SOURCE INFORMATION:
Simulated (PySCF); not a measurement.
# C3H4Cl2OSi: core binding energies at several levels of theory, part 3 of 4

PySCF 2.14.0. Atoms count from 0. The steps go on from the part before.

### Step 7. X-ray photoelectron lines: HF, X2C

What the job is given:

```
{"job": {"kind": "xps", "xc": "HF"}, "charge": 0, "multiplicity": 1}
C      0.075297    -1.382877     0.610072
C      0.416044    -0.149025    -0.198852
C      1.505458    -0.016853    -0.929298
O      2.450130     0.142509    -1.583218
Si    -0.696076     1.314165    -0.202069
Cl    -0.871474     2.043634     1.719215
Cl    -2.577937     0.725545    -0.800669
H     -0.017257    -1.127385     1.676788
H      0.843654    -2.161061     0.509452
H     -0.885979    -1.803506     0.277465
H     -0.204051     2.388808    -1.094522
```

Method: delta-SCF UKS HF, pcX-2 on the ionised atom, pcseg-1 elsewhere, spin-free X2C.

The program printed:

BRIEF: Retype, exactly and in full, the lines above from the one containing "PySCF 2.14.0. Atoms" through the one containing "Method: delta-SCF UKS".

REPLY:
PySCF 2.14.0. Atoms count from 0. The steps go on from the part before.

### Step 7. X-ray photoelectron lines: HF, X2C

What the job is given:

```
{"job": {"kind": "xps", "xc": "HF"}, "charge": 0, "multiplicity": 1}
C      0.075297    -1.382877     0.610072
C      0.416044    -0.149025    -0.198852
C      1.505458    -0.016853    -0.929298
O      2.450130     0.142509    -1.583218
Si    -0.696076     1.314165    -0.202069
Cl    -0.871474     2.043634     1.719215
Cl    -2.577937     0.725545    -0.800669
H     -0.017257    -1.127385     1.676788
H      0.843654    -2.161061     0.509452
H     -0.885979    -1.803506     0.277465
H     -0.204051     2.388808    -1.094522
```

Method: delta-SCF UKS HF, pcX-2 on the ionised atom, pcseg-1 elsewhere, spin-free X2C.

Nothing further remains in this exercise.